:: Data extract ::
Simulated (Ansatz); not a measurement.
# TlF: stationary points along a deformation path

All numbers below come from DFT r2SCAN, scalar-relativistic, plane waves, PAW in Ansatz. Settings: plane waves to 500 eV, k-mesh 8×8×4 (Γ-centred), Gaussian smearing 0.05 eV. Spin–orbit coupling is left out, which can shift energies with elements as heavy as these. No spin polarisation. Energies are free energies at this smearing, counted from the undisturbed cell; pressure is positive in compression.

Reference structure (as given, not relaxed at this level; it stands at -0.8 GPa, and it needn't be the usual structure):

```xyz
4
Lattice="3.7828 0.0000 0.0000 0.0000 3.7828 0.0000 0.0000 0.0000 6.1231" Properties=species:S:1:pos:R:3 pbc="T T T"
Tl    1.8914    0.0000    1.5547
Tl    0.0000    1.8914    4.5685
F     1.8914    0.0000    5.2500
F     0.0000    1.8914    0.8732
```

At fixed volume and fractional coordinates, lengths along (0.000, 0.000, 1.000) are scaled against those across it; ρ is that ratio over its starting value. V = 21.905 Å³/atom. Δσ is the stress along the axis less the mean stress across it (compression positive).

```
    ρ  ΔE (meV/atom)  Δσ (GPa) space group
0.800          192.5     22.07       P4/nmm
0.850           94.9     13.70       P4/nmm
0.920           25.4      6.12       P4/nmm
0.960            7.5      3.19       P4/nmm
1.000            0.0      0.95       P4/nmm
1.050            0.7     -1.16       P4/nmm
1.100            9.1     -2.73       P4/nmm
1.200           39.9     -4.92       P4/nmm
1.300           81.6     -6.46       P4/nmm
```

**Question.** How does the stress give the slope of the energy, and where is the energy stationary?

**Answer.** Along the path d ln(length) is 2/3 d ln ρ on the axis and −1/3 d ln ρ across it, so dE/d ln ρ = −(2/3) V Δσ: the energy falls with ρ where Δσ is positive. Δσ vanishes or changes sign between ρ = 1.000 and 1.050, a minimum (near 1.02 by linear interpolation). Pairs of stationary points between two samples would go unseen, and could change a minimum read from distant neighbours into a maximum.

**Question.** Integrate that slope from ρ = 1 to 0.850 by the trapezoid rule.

:: Work request ::
Repeat only the lines above, from the first line of the entries through the line that contains "the energy stationary?", including both ends.

:: Exercise response ::
Simulated (Ansatz); not a measurement.
# TlF: stationary points along a deformation path

All numbers below come from DFT r2SCAN, scalar-relativistic, plane waves, PAW in Ansatz. Settings: plane waves to 500 eV, k-mesh 8×8×4 (Γ-centred), Gaussian smearing 0.05 eV. Spin–orbit coupling is left out, which can shift energies with elements as heavy as these. No spin polarisation. Energies are free energies at this smearing, counted from the undisturbed cell; pressure is positive in compression.

Reference structure (as given, not relaxed at this level; it stands at -0.8 GPa, and it needn't be the usual structure):

```xyz
4
Lattice="3.7828 0.0000 0.0000 0.0000 3.7828 0.0000 0.0000 0.0000 6.1231" Properties=species:S:1:pos:R:3 pbc="T T T"
Tl    1.8914    0.0000    1.5547
Tl    0.0000    1.8914    4.5685
F     1.8914    0.0000    5.2500
F     0.0000    1.8914    0.8732
```

At fixed volume and fractional coordinates, lengths along (0.000, 0.000, 1.000) are scaled against those across it; ρ is that ratio over its starting value. V = 21.905 Å³/atom. Δσ is the stress along the axis less the mean stress across it (compression positive).

```
    ρ  ΔE (meV/atom)  Δσ (GPa) space group
0.800          192.5     22.07       P4/nmm
0.850           94.9     13.70       P4/nmm
0.920           25.4      6.12       P4/nmm
0.960            7.5      3.19       P4/nmm
1.000            0.0      0.95       P4/nmm
1.050            0.7     -1.16       P4/nmm
1.100            9.1     -2.73       P4/nmm
1.200           39.9     -4.92       P4/nmm
1.300           81.6     -6.46       P4/nmm
```

**Question.** How does the stress give the slope of the energy, and where is the energy stationary?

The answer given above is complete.